(ASSIGNED TASK):
Retype, exactly as they appear below, the lines between the line holding "-2.0 | -0.2040 |" and the line holding "Task: Fit y", both ends included.

• • •

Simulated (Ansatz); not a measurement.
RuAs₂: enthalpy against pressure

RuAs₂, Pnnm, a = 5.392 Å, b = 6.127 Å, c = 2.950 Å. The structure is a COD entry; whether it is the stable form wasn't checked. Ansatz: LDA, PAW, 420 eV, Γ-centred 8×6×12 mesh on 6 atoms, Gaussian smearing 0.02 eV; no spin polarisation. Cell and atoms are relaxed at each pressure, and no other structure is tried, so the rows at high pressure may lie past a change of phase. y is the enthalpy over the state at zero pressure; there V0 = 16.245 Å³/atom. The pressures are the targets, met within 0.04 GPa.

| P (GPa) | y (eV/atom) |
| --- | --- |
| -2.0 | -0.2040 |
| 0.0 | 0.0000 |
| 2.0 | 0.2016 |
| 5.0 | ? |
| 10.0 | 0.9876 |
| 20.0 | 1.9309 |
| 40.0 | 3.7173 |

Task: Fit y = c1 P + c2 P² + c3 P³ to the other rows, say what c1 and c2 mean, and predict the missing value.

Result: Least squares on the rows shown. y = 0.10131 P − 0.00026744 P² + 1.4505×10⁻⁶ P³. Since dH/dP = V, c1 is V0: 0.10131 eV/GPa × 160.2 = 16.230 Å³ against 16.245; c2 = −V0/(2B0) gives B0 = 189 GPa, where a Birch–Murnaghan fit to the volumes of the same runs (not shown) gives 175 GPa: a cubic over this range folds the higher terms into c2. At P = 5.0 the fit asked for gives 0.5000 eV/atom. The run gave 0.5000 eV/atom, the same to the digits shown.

• • •

(SOLUTION):
| -2.0 | -0.2040 |
| 0.0 | 0.0000 |
| 2.0 | 0.2016 |
| 5.0 | ? |
| 10.0 | 0.9876 |
| 20.0 | 1.9309 |
| 40.0 | 3.7173 |

Task: Fit y = c1 P + c2 P² + c3 P³ to the other rows, say what c1 and c2 mean, and predict the missing value.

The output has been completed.